- Work order
Write out the data exactly from its first line onward, ending with the line in which "- Free energy: -34987.5173" appears.

───── Extracted entries

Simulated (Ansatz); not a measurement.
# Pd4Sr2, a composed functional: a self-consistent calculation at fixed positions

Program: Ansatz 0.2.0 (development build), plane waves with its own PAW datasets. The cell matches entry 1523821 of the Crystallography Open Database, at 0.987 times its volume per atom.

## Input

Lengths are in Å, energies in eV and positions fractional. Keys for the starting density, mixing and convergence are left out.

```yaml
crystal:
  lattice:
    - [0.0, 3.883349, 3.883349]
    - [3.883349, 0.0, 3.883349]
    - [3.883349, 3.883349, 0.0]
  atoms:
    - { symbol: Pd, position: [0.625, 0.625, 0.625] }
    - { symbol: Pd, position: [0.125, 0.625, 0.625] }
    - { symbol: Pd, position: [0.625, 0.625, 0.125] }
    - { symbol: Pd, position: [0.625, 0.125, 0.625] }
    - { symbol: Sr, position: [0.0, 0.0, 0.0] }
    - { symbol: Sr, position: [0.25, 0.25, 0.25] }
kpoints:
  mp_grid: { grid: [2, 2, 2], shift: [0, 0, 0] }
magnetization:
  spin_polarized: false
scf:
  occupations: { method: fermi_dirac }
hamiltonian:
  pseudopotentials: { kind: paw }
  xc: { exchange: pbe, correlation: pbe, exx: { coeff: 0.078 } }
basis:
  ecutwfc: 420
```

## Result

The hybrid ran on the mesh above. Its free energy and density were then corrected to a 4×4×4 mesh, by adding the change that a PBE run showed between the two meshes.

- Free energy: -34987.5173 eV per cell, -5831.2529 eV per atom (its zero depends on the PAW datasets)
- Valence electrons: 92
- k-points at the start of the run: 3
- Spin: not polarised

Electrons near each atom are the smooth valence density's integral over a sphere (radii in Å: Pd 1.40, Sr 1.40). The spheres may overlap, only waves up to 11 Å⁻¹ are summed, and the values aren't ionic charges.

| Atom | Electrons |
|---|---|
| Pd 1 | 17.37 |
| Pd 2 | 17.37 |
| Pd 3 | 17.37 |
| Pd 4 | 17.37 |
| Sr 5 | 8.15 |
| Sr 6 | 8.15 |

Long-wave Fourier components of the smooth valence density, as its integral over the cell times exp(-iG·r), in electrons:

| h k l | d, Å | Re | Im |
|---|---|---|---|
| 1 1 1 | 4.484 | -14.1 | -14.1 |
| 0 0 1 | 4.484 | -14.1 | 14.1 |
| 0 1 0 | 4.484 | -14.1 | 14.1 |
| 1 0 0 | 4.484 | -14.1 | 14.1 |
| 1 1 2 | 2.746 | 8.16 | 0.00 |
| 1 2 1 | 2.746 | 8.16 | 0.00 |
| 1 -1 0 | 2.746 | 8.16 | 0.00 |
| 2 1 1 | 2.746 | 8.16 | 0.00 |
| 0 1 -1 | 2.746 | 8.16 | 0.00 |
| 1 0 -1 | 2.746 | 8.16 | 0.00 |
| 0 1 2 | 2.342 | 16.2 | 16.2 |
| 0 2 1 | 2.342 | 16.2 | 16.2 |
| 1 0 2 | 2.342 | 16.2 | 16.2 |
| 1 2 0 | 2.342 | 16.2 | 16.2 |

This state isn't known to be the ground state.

──────────

- Response area
Simulated (Ansatz); not a measurement.
# Pd4Sr2, a composed functional: a self-consistent calculation at fixed positions

Program: Ansatz 0.2.0 (development build), plane waves with its own PAW datasets. The cell matches entry 1523821 of the Crystallography Open Database, at 0.987 times its volume per atom.

## Input

Lengths are in Å, energies in eV and positions fractional. Keys for the starting density, mixing and convergence are left out.

```yaml
crystal:
  lattice:
    - [0.0, 3.883349, 3.883349]
    - [3.883349, 0.0, 3.883349]
    - [3.883349, 3.883349, 0.0]
  atoms:
    - { symbol: Pd, position: [0.625, 0.625, 0.625] }
    - { symbol: Pd, position: [0.125, 0.625, 0.625] }
    - { symbol: Pd, position: [0.625, 0.625, 0.125] }
    - { symbol: Pd, position: [0.625, 0.125, 0.625] }
    - { symbol: Sr, position: [0.0, 0.0, 0.0] }
    - { symbol: Sr, position: [0.25, 0.25, 0.25] }
kpoints:
  mp_grid: { grid: [2, 2, 2], shift: [0, 0, 0] }
magnetization:
  spin_polarized: false
scf:
  occupations: { method: fermi_dirac }
hamiltonian:
  pseudopotentials: { kind: paw }
  xc: { exchange: pbe, correlation: pbe, exx: { coeff: 0.078 } }
basis:
  ecutwfc: 420
```

## Result

The hybrid ran on the mesh above. Its free energy and density were then corrected to a 4×4×4 mesh, by adding the change that a PBE run showed between the two meshes.

- Free energy: -34987.5173 eV per cell, -5831.2529 eV per atom (its zero depends on the PAW datasets)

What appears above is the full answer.